» **Assigned task**: Reproduce the first line of the entries that follow and each later line, word for word, ending with the one containing "Each row is".

» **Given entries**:
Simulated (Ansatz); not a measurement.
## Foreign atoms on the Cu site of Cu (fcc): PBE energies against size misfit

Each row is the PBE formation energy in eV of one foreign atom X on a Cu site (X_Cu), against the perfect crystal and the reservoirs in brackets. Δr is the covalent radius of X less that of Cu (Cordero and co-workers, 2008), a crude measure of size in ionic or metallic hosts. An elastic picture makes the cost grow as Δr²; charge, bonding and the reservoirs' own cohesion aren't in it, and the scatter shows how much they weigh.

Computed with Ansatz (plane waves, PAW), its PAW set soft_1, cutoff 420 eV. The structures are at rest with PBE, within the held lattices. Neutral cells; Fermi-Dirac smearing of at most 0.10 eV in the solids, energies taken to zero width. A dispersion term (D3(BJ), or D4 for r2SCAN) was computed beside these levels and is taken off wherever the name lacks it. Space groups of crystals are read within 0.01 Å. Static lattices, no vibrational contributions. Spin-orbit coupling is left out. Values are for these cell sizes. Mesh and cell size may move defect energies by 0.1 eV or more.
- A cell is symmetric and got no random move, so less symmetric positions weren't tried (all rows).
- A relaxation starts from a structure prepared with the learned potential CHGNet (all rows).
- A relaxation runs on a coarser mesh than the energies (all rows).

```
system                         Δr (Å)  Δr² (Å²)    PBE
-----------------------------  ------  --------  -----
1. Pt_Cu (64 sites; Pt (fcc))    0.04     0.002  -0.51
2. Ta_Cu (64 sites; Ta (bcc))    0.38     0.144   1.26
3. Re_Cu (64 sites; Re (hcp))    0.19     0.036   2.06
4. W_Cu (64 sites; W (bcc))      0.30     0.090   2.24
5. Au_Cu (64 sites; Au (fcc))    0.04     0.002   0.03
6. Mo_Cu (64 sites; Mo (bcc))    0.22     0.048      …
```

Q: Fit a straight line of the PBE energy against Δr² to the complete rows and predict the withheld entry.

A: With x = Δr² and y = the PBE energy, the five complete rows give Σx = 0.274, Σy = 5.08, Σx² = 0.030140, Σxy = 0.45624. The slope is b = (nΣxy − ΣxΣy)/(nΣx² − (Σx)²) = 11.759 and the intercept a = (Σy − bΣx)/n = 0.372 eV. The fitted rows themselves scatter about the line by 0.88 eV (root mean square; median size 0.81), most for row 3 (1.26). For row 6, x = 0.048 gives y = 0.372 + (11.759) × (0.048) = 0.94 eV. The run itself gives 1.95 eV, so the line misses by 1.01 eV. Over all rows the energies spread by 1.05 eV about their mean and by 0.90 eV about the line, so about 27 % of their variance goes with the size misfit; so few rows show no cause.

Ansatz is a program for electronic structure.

» **Answer section**:
Simulated (Ansatz); not a measurement.
## Foreign atoms on the Cu site of Cu (fcc): PBE energies against size misfit

Each row is the PBE formation energy in eV of one foreign atom X on a Cu site (X_Cu), against the perfect crystal and the reservoirs in brackets. Δr is the covalent radius of X less that of Cu (Cordero and co-workers, 2008), a crude measure of size in ionic or metallic hosts. An elastic picture makes the cost grow as Δr²; charge, bonding and the reservoirs' own cohesion aren't in it, and the scatter shows how much they weigh.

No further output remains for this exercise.